= ASSIGNMENT =
Find the line with "The spread over" in the entries below. Repeat it, every following line, and the line with "Left out of", exactly and with nothing added.

= SUPPLIED INFORMATION =
········

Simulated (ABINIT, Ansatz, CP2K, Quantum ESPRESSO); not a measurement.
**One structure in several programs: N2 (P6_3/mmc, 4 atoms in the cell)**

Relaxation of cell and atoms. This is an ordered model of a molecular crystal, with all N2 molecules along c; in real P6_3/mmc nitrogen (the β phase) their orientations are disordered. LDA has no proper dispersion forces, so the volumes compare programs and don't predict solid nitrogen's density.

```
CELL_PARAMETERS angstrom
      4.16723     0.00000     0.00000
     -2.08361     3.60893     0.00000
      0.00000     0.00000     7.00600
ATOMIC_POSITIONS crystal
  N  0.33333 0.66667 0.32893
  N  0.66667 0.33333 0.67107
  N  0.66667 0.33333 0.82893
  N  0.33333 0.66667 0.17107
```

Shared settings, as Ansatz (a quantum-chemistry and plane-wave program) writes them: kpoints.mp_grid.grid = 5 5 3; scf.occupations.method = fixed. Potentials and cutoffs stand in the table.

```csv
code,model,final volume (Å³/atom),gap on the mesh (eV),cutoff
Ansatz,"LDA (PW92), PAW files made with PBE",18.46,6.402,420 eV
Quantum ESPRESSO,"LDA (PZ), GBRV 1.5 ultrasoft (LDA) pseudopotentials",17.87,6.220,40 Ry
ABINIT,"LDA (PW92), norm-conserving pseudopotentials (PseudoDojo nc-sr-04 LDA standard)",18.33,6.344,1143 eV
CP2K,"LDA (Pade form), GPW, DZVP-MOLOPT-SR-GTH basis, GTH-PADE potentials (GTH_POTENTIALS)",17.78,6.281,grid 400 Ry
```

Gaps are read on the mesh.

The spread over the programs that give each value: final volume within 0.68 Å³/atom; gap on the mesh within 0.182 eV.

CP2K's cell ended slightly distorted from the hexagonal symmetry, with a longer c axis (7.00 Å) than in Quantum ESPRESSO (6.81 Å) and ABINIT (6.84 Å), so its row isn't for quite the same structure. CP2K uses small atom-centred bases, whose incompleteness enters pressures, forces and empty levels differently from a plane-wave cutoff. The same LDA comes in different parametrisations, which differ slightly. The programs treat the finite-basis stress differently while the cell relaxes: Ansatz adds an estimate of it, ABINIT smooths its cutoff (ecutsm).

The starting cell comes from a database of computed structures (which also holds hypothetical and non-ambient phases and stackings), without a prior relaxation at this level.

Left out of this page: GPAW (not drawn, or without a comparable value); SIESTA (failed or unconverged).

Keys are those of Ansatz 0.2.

········

= TASK ANSWER =
The spread over the programs that give each value: final volume within 0.68 Å³/atom; gap on the mesh within 0.182 eV.

CP2K's cell ended slightly distorted from the hexagonal symmetry, with a longer c axis (7.00 Å) than in Quantum ESPRESSO (6.81 Å) and ABINIT (6.84 Å), so its row isn't for quite the same structure. CP2K uses small atom-centred bases, whose incompleteness enters pressures, forces and empty levels differently from a plane-wave cutoff. The same LDA comes in different parametrisations, which differ slightly. The programs treat the finite-basis stress differently while the cell relaxes: Ansatz adds an estimate of it, ABINIT smooths its cutoff (ecutsm).

The starting cell comes from a database of computed structures (which also holds hypothetical and non-ambient phases and stackings), without a prior relaxation at this level.

Left out of this page: GPAW (not drawn, or without a comparable value); SIESTA (failed or unconverged).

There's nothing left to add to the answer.